**Data under study**
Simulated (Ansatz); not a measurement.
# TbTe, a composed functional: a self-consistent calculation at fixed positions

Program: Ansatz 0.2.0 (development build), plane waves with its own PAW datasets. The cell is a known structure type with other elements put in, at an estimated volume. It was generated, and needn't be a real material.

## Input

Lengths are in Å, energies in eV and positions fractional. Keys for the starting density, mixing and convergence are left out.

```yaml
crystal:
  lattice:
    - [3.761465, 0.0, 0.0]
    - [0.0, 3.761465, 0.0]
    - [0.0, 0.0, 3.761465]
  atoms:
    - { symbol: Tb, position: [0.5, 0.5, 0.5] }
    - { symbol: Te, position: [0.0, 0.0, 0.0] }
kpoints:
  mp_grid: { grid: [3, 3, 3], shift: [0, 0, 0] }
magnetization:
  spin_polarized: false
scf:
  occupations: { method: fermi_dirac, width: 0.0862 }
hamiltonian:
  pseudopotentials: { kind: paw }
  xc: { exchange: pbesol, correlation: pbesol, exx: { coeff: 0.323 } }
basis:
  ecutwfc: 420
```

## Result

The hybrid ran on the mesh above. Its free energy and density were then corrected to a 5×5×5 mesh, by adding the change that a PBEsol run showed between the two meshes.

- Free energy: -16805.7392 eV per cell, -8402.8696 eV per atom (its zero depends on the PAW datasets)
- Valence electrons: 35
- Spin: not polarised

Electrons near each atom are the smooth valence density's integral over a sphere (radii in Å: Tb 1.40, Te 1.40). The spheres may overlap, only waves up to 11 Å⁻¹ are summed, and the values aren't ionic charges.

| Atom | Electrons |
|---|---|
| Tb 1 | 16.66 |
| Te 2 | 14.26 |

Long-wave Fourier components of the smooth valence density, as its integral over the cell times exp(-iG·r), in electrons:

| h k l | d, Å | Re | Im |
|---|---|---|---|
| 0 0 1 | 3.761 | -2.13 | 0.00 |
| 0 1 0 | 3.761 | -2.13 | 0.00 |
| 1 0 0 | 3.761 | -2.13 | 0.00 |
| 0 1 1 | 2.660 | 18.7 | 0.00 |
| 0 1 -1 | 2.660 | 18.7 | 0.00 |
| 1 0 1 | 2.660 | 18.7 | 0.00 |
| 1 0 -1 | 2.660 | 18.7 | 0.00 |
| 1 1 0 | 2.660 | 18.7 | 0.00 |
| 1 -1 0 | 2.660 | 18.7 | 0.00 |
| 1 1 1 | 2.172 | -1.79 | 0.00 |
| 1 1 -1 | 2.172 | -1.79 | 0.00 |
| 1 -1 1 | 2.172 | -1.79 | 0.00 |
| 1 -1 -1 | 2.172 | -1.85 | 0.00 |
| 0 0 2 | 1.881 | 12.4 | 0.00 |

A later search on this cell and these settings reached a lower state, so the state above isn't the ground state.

**Work task**
Would you output, from the records above, exactly the run of lines that starts at the line containing "The hybrid ran" and ends at the line containing "12.4 | 0.00 |", and only that run?

**Answer box**
The hybrid ran on the mesh above. Its free energy and density were then corrected to a 5×5×5 mesh, by adding the change that a PBEsol run showed between the two meshes.

- Free energy: -16805.7392 eV per cell, -8402.8696 eV per atom (its zero depends on the PAW datasets)
- Valence electrons: 35
- Spin: not polarised

Electrons near each atom are the smooth valence density's integral over a sphere (radii in Å: Tb 1.40, Te 1.40). The spheres may overlap, only waves up to 11 Å⁻¹ are summed, and the values aren't ionic charges.

| Atom | Electrons |
|---|---|
| Tb 1 | 16.66 |
| Te 2 | 14.26 |

Long-wave Fourier components of the smooth valence density, as its integral over the cell times exp(-iG·r), in electrons:

| h k l | d, Å | Re | Im |
|---|---|---|---|
| 0 0 1 | 3.761 | -2.13 | 0.00 |
| 0 1 0 | 3.761 | -2.13 | 0.00 |
| 1 0 0 | 3.761 | -2.13 | 0.00 |
| 0 1 1 | 2.660 | 18.7 | 0.00 |
| 0 1 -1 | 2.660 | 18.7 | 0.00 |
| 1 0 1 | 2.660 | 18.7 | 0.00 |
| 1 0 -1 | 2.660 | 18.7 | 0.00 |
| 1 1 0 | 2.660 | 18.7 | 0.00 |
| 1 -1 0 | 2.660 | 18.7 | 0.00 |
| 1 1 1 | 2.172 | -1.79 | 0.00 |
| 1 1 -1 | 2.172 | -1.79 | 0.00 |
| 1 -1 1 | 2.172 | -1.79 | 0.00 |
| 1 -1 -1 | 2.172 | -1.85 | 0.00 |
| 0 0 2 | 1.881 | 12.4 | 0.00 |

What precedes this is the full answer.